════════

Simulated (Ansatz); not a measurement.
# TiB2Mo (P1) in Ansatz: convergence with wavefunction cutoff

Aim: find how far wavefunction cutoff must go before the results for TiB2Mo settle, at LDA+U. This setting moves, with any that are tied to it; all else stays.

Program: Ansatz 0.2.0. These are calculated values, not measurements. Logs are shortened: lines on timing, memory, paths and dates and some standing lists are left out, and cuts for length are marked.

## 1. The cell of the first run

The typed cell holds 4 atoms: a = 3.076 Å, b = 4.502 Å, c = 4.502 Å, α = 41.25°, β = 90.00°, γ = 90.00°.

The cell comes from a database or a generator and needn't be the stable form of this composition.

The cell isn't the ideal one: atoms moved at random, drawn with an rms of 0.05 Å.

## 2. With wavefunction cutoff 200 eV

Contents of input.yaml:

════════

• Work request:
From the first line down to the last, give the records again exactly.

• Task result:
Simulated (Ansatz); not a measurement.
# TiB2Mo (P1) in Ansatz: convergence with wavefunction cutoff

Aim: find how far wavefunction cutoff must go before the results for TiB2Mo settle, at LDA+U. This setting moves, with any that are tied to it; all else stays.

Program: Ansatz 0.2.0. These are calculated values, not measurements. Logs are shortened: lines on timing, memory, paths and dates and some standing lists are left out, and cuts for length are marked.

## 1. The cell of the first run

The typed cell holds 4 atoms: a = 3.076 Å, b = 4.502 Å, c = 4.502 Å, α = 41.25°, β = 90.00°, γ = 90.00°.

The cell comes from a database or a generator and needn't be the stable form of this composition.

The cell isn't the ideal one: atoms moved at random, drawn with an rms of 0.05 Å.

## 2. With wavefunction cutoff 200 eV

Contents of input.yaml:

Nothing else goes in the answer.